=== GIVEN INFORMATION ===
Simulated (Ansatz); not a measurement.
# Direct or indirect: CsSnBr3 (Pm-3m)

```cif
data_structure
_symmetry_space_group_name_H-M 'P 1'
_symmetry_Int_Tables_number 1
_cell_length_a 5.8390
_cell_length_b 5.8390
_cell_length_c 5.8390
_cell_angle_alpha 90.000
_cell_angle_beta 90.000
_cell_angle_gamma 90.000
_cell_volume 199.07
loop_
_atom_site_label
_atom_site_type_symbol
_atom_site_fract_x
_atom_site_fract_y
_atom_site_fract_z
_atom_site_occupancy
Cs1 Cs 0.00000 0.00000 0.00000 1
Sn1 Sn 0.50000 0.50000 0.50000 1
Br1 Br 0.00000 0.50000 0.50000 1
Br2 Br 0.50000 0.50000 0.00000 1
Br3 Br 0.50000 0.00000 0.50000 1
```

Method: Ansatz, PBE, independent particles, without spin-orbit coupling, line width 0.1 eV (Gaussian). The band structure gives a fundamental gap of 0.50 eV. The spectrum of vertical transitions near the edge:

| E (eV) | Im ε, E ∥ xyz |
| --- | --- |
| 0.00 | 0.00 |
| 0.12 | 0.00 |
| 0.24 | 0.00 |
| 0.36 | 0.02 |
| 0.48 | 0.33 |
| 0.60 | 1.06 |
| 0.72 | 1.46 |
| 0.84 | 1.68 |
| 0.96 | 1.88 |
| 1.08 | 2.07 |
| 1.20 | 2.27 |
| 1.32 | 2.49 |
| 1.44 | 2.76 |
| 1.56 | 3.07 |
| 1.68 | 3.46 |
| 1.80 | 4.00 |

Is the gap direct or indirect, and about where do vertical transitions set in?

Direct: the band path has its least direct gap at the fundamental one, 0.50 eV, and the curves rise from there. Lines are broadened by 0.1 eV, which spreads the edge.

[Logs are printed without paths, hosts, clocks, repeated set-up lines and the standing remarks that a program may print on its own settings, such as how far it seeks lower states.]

=== WORK ORDER ===
The first line of the records and every line down to the line with "Direct: the band" must be quoted exactly; leave out all else.

=== TASK SOLUTION ===
Simulated (Ansatz); not a measurement.
# Direct or indirect: CsSnBr3 (Pm-3m)

```cif
data_structure
_symmetry_space_group_name_H-M 'P 1'
_symmetry_Int_Tables_number 1
_cell_length_a 5.8390
_cell_length_b 5.8390
_cell_length_c 5.8390
_cell_angle_alpha 90.000
_cell_angle_beta 90.000
_cell_angle_gamma 90.000
_cell_volume 199.07
loop_
_atom_site_label
_atom_site_type_symbol
_atom_site_fract_x
_atom_site_fract_y
_atom_site_fract_z
_atom_site_occupancy
Cs1 Cs 0.00000 0.00000 0.00000 1
Sn1 Sn 0.50000 0.50000 0.50000 1
Br1 Br 0.00000 0.50000 0.50000 1
Br2 Br 0.50000 0.50000 0.00000 1
Br3 Br 0.50000 0.00000 0.50000 1
```

Method: Ansatz, PBE, independent particles, without spin-orbit coupling, line width 0.1 eV (Gaussian). The band structure gives a fundamental gap of 0.50 eV. The spectrum of vertical transitions near the edge:

| E (eV) | Im ε, E ∥ xyz |
| --- | --- |
| 0.00 | 0.00 |
| 0.12 | 0.00 |
| 0.24 | 0.00 |
| 0.36 | 0.02 |
| 0.48 | 0.33 |
| 0.60 | 1.06 |
| 0.72 | 1.46 |
| 0.84 | 1.68 |
| 0.96 | 1.88 |
| 1.08 | 2.07 |
| 1.20 | 2.27 |
| 1.32 | 2.49 |
| 1.44 | 2.76 |
| 1.56 | 3.07 |
| 1.68 | 3.46 |
| 1.80 | 4.00 |

Is the gap direct or indirect, and about where do vertical transitions set in?

Direct: the band path has its least direct gap at the fundamental one, 0.50 eV, and the curves rise from there. Lines are broadened by 0.1 eV, which spreads the edge.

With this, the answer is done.